§ WORK REQUEST:
Return exactly the lines below, starting with the one that has "610 | 420 |" and going on through the one that has "0.88 | +0.001 |".

§ SOURCE MATERIAL:
•••••
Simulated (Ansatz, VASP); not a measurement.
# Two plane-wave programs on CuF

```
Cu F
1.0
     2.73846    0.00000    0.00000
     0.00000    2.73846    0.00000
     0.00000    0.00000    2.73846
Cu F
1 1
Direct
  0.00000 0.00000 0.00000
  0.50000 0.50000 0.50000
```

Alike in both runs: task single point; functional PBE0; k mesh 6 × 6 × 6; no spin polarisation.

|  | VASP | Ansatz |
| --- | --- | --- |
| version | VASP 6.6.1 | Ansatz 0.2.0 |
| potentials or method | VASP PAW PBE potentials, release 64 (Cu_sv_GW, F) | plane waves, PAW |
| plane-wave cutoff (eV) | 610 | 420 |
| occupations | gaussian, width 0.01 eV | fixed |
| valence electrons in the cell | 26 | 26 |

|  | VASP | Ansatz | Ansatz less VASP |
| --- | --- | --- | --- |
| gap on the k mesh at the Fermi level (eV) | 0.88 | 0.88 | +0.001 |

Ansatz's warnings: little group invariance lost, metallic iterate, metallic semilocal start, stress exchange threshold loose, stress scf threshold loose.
•••••

§ TASK RESULT:
| plane-wave cutoff (eV) | 610 | 420 |
| occupations | gaussian, width 0.01 eV | fixed |
| valence electrons in the cell | 26 | 26 |

|  | VASP | Ansatz | Ansatz less VASP |
| --- | --- | --- | --- |
| gap on the k mesh at the Fermi level (eV) | 0.88 | 0.88 | +0.001 |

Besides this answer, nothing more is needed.